Listed records |
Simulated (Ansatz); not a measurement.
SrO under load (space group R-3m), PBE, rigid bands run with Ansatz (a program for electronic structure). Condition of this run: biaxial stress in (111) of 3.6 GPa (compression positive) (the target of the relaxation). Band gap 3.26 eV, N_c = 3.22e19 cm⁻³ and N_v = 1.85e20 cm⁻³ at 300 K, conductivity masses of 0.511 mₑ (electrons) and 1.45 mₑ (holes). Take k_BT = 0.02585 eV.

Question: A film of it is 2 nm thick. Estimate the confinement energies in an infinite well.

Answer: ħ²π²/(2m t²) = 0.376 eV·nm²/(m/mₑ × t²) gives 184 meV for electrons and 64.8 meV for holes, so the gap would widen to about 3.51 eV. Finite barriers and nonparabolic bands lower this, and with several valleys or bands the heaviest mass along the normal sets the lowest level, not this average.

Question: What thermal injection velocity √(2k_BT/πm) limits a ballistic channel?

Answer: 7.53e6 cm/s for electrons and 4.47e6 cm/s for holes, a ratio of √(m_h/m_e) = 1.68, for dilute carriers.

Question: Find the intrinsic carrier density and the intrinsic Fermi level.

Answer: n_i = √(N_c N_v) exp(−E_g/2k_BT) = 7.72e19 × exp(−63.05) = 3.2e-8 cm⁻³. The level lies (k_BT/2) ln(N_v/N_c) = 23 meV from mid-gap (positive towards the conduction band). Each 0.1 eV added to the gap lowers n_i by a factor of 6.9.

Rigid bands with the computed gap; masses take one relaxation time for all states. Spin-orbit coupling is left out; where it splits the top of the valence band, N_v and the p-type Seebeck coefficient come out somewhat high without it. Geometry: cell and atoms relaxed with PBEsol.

Work order |
Return, word for word, the lines of the data above from the line with "Question: Find the" through the line with "Answer: n_i = √(N_c", inclusive.

Task output |
Question: Find the intrinsic carrier density and the intrinsic Fermi level.

Answer: n_i = √(N_c N_v) exp(−E_g/2k_BT) = 7.72e19 × exp(−63.05) = 3.2e-8 cm⁻³. The level lies (k_BT/2) ln(N_v/N_c) = 23 meV from mid-gap (positive towards the conduction band). Each 0.1 eV added to the gap lowers n_i by a factor of 6.9.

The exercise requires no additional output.